[Opening Given data section]
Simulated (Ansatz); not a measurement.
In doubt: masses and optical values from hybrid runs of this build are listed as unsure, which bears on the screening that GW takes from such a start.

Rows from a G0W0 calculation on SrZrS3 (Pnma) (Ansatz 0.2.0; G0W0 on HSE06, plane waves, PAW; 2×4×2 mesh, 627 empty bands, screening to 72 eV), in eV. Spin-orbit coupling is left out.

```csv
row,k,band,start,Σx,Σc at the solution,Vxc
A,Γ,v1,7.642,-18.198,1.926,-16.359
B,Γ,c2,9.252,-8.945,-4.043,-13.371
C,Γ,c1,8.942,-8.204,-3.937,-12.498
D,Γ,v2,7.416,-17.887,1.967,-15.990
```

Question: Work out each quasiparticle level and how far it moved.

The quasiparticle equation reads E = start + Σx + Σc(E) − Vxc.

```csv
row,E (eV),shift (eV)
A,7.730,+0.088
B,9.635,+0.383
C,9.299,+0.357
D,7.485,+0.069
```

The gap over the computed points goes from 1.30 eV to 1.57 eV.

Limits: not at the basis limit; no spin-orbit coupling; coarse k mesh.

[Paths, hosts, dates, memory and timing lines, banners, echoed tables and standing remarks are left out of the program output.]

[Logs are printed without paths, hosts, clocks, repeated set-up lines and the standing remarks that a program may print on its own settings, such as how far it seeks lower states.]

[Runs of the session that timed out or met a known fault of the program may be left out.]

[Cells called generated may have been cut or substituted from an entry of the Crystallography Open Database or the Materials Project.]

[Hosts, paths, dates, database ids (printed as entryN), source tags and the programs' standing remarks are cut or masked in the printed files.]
[Closing Given data section]

Activity:
Return, exactly, the lines from the first line of the records above to the line containing "[Logs are printed", both included.

Task response:
Simulated (Ansatz); not a measurement.
In doubt: masses and optical values from hybrid runs of this build are listed as unsure, which bears on the screening that GW takes from such a start.

Rows from a G0W0 calculation on SrZrS3 (Pnma) (Ansatz 0.2.0; G0W0 on HSE06, plane waves, PAW; 2×4×2 mesh, 627 empty bands, screening to 72 eV), in eV. Spin-orbit coupling is left out.

```csv
row,k,band,start,Σx,Σc at the solution,Vxc
A,Γ,v1,7.642,-18.198,1.926,-16.359
B,Γ,c2,9.252,-8.945,-4.043,-13.371
C,Γ,c1,8.942,-8.204,-3.937,-12.498
D,Γ,v2,7.416,-17.887,1.967,-15.990
```

Question: Work out each quasiparticle level and how far it moved.

The quasiparticle equation reads E = start + Σx + Σc(E) − Vxc.

```csv
row,E (eV),shift (eV)
A,7.730,+0.088
B,9.635,+0.383
C,9.299,+0.357
D,7.485,+0.069
```

The gap over the computed points goes from 1.30 eV to 1.57 eV.

Limits: not at the basis limit; no spin-orbit coupling; coarse k mesh.

[Paths, hosts, dates, memory and timing lines, banners, echoed tables and standing remarks are left out of the program output.]

[Logs are printed without paths, hosts, clocks, repeated set-up lines and the standing remarks that a program may print on its own settings, such as how far it seeks lower states.]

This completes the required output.